+++++

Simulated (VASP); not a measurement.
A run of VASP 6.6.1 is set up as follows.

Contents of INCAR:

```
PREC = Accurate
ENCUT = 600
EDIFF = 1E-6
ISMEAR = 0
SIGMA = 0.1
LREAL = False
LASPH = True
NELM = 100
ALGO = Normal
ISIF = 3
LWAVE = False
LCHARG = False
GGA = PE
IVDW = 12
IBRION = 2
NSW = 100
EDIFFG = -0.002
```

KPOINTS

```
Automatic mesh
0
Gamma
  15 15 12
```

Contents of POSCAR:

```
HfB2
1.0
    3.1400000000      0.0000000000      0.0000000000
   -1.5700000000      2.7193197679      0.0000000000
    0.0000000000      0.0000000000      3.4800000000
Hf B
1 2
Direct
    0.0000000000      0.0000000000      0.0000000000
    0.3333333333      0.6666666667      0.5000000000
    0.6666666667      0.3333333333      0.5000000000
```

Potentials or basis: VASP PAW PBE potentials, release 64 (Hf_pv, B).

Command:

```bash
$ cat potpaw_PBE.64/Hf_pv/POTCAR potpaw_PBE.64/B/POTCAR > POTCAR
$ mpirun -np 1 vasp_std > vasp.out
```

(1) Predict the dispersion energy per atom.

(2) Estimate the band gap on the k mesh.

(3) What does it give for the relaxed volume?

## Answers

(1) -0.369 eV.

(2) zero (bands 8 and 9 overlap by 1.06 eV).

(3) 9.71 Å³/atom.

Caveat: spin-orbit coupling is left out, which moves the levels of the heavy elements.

+++++

◆ Exercise
The line with "(3) 9.71 Å³/atom." marks the end; reproduce exactly every line from the start of the entries up to it, that line included.

◆ Answer box
Simulated (VASP); not a measurement.
A run of VASP 6.6.1 is set up as follows.

Contents of INCAR:

```
PREC = Accurate
ENCUT = 600
EDIFF = 1E-6
ISMEAR = 0
SIGMA = 0.1
LREAL = False
LASPH = True
NELM = 100
ALGO = Normal
ISIF = 3
LWAVE = False
LCHARG = False
GGA = PE
IVDW = 12
IBRION = 2
NSW = 100
EDIFFG = -0.002
```

KPOINTS

```
Automatic mesh
0
Gamma
  15 15 12
```

Contents of POSCAR:

```
HfB2
1.0
    3.1400000000      0.0000000000      0.0000000000
   -1.5700000000      2.7193197679      0.0000000000
    0.0000000000      0.0000000000      3.4800000000
Hf B
1 2
Direct
    0.0000000000      0.0000000000      0.0000000000
    0.3333333333      0.6666666667      0.5000000000
    0.6666666667      0.3333333333      0.5000000000
```

Potentials or basis: VASP PAW PBE potentials, release 64 (Hf_pv, B).

Command:

```bash
$ cat potpaw_PBE.64/Hf_pv/POTCAR potpaw_PBE.64/B/POTCAR > POTCAR
$ mpirun -np 1 vasp_std > vasp.out
```

(1) Predict the dispersion energy per atom.

(2) Estimate the band gap on the k mesh.

(3) What does it give for the relaxed volume?

## Answers

(1) -0.369 eV.

(2) zero (bands 8 and 9 overlap by 1.06 eV).

(3) 9.71 Å³/atom.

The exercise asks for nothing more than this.